____________
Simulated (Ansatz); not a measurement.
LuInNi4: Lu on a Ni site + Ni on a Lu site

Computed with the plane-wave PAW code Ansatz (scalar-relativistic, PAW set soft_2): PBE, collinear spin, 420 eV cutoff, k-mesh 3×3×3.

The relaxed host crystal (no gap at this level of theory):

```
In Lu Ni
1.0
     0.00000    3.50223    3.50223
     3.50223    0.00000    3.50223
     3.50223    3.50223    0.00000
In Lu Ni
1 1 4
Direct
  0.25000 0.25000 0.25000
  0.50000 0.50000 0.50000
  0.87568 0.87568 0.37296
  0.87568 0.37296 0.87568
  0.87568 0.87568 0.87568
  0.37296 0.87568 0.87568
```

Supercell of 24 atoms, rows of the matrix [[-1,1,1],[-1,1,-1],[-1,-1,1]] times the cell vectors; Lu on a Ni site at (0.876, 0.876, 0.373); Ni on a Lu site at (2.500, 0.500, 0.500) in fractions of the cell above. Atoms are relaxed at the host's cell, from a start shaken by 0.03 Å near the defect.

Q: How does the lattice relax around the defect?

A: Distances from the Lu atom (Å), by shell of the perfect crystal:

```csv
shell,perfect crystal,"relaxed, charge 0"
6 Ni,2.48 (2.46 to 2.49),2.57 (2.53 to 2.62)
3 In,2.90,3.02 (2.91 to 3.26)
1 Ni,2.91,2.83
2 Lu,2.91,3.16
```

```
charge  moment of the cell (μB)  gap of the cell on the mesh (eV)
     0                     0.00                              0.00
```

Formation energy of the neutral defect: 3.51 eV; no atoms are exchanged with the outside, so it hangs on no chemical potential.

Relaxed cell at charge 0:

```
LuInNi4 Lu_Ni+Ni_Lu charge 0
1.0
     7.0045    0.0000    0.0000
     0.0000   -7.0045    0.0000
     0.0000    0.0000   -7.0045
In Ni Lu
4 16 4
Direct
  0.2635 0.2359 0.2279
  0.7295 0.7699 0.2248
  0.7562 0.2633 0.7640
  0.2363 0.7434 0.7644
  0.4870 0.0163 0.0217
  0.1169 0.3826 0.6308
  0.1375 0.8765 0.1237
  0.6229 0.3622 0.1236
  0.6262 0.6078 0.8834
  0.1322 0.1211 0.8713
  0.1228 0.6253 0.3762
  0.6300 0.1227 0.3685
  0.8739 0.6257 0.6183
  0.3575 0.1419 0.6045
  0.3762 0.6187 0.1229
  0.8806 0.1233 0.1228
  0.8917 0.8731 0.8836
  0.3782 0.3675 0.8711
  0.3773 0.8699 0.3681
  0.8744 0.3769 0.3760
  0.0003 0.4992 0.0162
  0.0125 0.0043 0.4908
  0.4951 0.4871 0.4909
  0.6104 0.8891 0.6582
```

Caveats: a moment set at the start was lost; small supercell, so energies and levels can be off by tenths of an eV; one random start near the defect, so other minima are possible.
____________

Exercise: Retype, exactly and in full, the listing from its first line to the one holding "Computed with the", both included.

Written answer:
Simulated (Ansatz); not a measurement.
LuInNi4: Lu on a Ni site + Ni on a Lu site

Computed with the plane-wave PAW code Ansatz (scalar-relativistic, PAW set soft_2): PBE, collinear spin, 420 eV cutoff, k-mesh 3×3×3.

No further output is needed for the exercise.